Task item: Every line of the material must be copied exactly, from the first to the last.

The data:
------------------------------------------------------------------------

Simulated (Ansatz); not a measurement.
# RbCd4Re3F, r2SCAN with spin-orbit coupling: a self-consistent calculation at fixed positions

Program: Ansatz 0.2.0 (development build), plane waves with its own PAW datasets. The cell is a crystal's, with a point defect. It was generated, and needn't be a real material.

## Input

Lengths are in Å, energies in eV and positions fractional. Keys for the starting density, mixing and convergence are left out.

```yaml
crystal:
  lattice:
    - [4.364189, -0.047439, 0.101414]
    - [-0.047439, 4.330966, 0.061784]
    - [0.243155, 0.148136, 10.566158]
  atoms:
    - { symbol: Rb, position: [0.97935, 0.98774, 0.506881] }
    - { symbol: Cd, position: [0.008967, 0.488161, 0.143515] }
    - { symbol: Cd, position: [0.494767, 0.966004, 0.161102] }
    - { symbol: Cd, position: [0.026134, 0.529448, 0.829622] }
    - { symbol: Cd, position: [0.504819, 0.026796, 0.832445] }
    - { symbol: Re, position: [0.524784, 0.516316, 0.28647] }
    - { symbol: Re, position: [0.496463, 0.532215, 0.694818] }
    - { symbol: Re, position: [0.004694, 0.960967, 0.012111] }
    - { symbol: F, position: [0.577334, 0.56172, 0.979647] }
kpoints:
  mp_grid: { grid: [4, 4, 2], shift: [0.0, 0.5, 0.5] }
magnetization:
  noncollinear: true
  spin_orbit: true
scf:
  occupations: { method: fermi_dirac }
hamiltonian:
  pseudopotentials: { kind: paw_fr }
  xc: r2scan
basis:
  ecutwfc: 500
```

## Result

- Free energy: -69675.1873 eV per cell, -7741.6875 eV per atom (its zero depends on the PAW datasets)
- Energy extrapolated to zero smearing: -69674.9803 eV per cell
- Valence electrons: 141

------------------------------------------------------------------------

Task output:
Simulated (Ansatz); not a measurement.
# RbCd4Re3F, r2SCAN with spin-orbit coupling: a self-consistent calculation at fixed positions

Program: Ansatz 0.2.0 (development build), plane waves with its own PAW datasets. The cell is a crystal's, with a point defect. It was generated, and needn't be a real material.

## Input

Lengths are in Å, energies in eV and positions fractional. Keys for the starting density, mixing and convergence are left out.

```yaml
crystal:
  lattice:
    - [4.364189, -0.047439, 0.101414]
    - [-0.047439, 4.330966, 0.061784]
    - [0.243155, 0.148136, 10.566158]
  atoms:
    - { symbol: Rb, position: [0.97935, 0.98774, 0.506881] }
    - { symbol: Cd, position: [0.008967, 0.488161, 0.143515] }
    - { symbol: Cd, position: [0.494767, 0.966004, 0.161102] }
    - { symbol: Cd, position: [0.026134, 0.529448, 0.829622] }
    - { symbol: Cd, position: [0.504819, 0.026796, 0.832445] }
    - { symbol: Re, position: [0.524784, 0.516316, 0.28647] }
    - { symbol: Re, position: [0.496463, 0.532215, 0.694818] }
    - { symbol: Re, position: [0.004694, 0.960967, 0.012111] }
    - { symbol: F, position: [0.577334, 0.56172, 0.979647] }
kpoints:
  mp_grid: { grid: [4, 4, 2], shift: [0.0, 0.5, 0.5] }
magnetization:
  noncollinear: true
  spin_orbit: true
scf:
  occupations: { method: fermi_dirac }
hamiltonian:
  pseudopotentials: { kind: paw_fr }
  xc: r2scan
basis:
  ecutwfc: 500
```

## Result

- Free energy: -69675.1873 eV per cell, -7741.6875 eV per atom (its zero depends on the PAW datasets)
- Energy extrapolated to zero smearing: -69674.9803 eV per cell
- Valence electrons: 141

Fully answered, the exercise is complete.